**Exercise**. Every record must appear in the response exactly as given.

**Data extract**.
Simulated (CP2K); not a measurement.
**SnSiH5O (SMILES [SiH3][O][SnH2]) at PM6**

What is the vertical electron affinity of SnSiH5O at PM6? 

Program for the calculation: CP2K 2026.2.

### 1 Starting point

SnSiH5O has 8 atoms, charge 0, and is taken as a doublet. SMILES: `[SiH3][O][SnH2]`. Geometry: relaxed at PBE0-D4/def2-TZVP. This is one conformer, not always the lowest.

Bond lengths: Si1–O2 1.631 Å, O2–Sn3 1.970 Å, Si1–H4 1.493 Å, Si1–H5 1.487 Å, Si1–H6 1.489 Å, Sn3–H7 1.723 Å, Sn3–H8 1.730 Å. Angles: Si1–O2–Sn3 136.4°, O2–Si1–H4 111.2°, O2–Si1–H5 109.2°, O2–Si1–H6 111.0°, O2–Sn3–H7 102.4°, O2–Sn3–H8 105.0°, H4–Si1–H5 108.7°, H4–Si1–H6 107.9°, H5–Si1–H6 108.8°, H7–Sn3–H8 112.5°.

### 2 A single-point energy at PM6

**Answer section**.
Simulated (CP2K); not a measurement.
**SnSiH5O (SMILES [SiH3][O][SnH2]) at PM6**

What is the vertical electron affinity of SnSiH5O at PM6? 

Program for the calculation: CP2K 2026.2.

### 1 Starting point

SnSiH5O has 8 atoms, charge 0, and is taken as a doublet. SMILES: `[SiH3][O][SnH2]`. Geometry: relaxed at PBE0-D4/def2-TZVP. This is one conformer, not always the lowest.

Bond lengths: Si1–O2 1.631 Å, O2–Sn3 1.970 Å, Si1–H4 1.493 Å, Si1–H5 1.487 Å, Si1–H6 1.489 Å, Sn3–H7 1.723 Å, Sn3–H8 1.730 Å. Angles: Si1–O2–Sn3 136.4°, O2–Si1–H4 111.2°, O2–Si1–H5 109.2°, O2–Si1–H6 111.0°, O2–Sn3–H7 102.4°, O2–Sn3–H8 105.0°, H4–Si1–H5 108.7°, H4–Si1–H6 107.9°, H5–Si1–H6 108.8°, H7–Sn3–H8 112.5°.

### 2 A single-point energy at PM6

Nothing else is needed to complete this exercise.